- GIVEN INFORMATION:
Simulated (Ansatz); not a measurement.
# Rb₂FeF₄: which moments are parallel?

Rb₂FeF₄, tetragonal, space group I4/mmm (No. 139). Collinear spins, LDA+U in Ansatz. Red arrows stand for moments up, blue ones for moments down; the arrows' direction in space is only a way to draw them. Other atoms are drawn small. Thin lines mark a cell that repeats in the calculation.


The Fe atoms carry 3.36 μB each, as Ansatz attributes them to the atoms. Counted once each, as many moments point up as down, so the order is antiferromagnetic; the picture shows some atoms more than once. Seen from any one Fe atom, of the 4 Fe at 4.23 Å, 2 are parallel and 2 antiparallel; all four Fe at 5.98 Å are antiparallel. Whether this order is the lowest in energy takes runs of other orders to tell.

- WORK ITEM:
An exact copy of every record is needed; write it out in full.

- ANSWER AREA:
Simulated (Ansatz); not a measurement.
# Rb₂FeF₄: which moments are parallel?

Rb₂FeF₄, tetragonal, space group I4/mmm (No. 139). Collinear spins, LDA+U in Ansatz. Red arrows stand for moments up, blue ones for moments down; the arrows' direction in space is only a way to draw them. Other atoms are drawn small. Thin lines mark a cell that repeats in the calculation.


The Fe atoms carry 3.36 μB each, as Ansatz attributes them to the atoms. Counted once each, as many moments point up as down, so the order is antiferromagnetic; the picture shows some atoms more than once. Seen from any one Fe atom, of the 4 Fe at 4.23 Å, 2 are parallel and 2 antiparallel; all four Fe at 5.98 Å are antiparallel. Whether this order is the lowest in energy takes runs of other orders to tell.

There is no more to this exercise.